-*-*-
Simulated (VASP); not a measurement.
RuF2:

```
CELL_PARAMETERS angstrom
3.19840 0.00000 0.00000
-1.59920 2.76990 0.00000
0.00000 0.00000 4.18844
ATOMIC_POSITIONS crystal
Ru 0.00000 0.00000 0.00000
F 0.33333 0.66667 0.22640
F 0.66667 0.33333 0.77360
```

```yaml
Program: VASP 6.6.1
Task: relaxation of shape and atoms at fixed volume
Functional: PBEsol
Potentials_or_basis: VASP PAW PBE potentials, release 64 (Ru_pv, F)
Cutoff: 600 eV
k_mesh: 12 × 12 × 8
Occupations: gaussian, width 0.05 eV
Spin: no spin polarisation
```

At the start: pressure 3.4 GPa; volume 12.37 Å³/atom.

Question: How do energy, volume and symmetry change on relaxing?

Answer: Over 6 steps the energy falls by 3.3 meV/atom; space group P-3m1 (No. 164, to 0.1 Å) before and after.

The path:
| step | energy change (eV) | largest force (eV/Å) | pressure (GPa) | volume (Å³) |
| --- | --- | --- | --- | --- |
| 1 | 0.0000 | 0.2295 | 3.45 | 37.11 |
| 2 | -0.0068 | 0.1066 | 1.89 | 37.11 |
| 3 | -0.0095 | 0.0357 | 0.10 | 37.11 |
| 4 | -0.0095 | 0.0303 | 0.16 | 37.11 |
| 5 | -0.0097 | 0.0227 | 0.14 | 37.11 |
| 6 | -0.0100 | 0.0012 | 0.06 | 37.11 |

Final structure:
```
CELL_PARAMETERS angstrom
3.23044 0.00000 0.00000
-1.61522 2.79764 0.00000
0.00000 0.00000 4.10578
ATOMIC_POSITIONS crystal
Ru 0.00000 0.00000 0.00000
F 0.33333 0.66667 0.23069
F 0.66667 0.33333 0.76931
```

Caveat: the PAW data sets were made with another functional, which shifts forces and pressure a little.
-*-*-

--- TASK ITEM ---
A verbatim transcription is required: the first line of the listing, the line containing "0.10 | 37.11 |", and every line between them.

--- WRITTEN ANSWER ---
Simulated (VASP); not a measurement.
RuF2:

```
CELL_PARAMETERS angstrom
3.19840 0.00000 0.00000
-1.59920 2.76990 0.00000
0.00000 0.00000 4.18844
ATOMIC_POSITIONS crystal
Ru 0.00000 0.00000 0.00000
F 0.33333 0.66667 0.22640
F 0.66667 0.33333 0.77360
```

```yaml
Program: VASP 6.6.1
Task: relaxation of shape and atoms at fixed volume
Functional: PBEsol
Potentials_or_basis: VASP PAW PBE potentials, release 64 (Ru_pv, F)
Cutoff: 600 eV
k_mesh: 12 × 12 × 8
Occupations: gaussian, width 0.05 eV
Spin: no spin polarisation
```

At the start: pressure 3.4 GPa; volume 12.37 Å³/atom.

Question: How do energy, volume and symmetry change on relaxing?

Answer: Over 6 steps the energy falls by 3.3 meV/atom; space group P-3m1 (No. 164, to 0.1 Å) before and after.

The path:
| step | energy change (eV) | largest force (eV/Å) | pressure (GPa) | volume (Å³) |
| --- | --- | --- | --- | --- |
| 1 | 0.0000 | 0.2295 | 3.45 | 37.11 |
| 2 | -0.0068 | 0.1066 | 1.89 | 37.11 |
| 3 | -0.0095 | 0.0357 | 0.10 | 37.11 |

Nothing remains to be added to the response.